* **Task item**:
Even where a line looks wrong, copy it exactly and include every entry.

* **Given information**:
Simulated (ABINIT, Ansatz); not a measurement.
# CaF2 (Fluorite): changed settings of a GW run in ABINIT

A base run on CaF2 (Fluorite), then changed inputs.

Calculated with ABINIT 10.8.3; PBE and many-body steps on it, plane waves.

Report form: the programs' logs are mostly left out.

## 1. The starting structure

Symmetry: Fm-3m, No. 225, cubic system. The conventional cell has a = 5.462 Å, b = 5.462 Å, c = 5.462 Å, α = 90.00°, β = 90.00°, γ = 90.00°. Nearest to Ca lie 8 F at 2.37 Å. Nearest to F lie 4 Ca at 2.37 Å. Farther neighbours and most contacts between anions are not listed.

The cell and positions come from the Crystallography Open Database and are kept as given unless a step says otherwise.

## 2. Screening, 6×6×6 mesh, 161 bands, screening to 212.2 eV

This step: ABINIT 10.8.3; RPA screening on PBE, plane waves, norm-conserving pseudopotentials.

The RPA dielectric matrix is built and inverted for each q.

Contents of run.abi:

* **Solution**:
Simulated (ABINIT, Ansatz); not a measurement.
# CaF2 (Fluorite): changed settings of a GW run in ABINIT

A base run on CaF2 (Fluorite), then changed inputs.

Calculated with ABINIT 10.8.3; PBE and many-body steps on it, plane waves.

Report form: the programs' logs are mostly left out.

## 1. The starting structure

Symmetry: Fm-3m, No. 225, cubic system. The conventional cell has a = 5.462 Å, b = 5.462 Å, c = 5.462 Å, α = 90.00°, β = 90.00°, γ = 90.00°. Nearest to Ca lie 8 F at 2.37 Å. Nearest to F lie 4 Ca at 2.37 Å. Farther neighbours and most contacts between anions are not listed.

The cell and positions come from the Crystallography Open Database and are kept as given unless a step says otherwise.

## 2. Screening, 6×6×6 mesh, 161 bands, screening to 212.2 eV

This step: ABINIT 10.8.3; RPA screening on PBE, plane waves, norm-conserving pseudopotentials.

The RPA dielectric matrix is built and inverted for each q.

Contents of run.abi:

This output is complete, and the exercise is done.